+++

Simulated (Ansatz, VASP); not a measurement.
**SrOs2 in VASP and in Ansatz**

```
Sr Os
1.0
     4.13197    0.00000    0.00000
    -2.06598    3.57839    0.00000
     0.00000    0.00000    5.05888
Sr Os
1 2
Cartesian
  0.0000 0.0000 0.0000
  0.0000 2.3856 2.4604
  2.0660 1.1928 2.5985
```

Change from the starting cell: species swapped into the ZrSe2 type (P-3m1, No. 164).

+++

■ **Work item**
Without any alteration, repeat the entire listing.

■ **Response box**
Simulated (Ansatz, VASP); not a measurement.
**SrOs2 in VASP and in Ansatz**

```
Sr Os
1.0
     4.13197    0.00000    0.00000
    -2.06598    3.57839    0.00000
     0.00000    0.00000    5.05888
Sr Os
1 2
Cartesian
  0.0000 0.0000 0.0000
  0.0000 2.3856 2.4604
  2.0660 1.1928 2.5985
```

Change from the starting cell: species swapped into the ZrSe2 type (P-3m1, No. 164).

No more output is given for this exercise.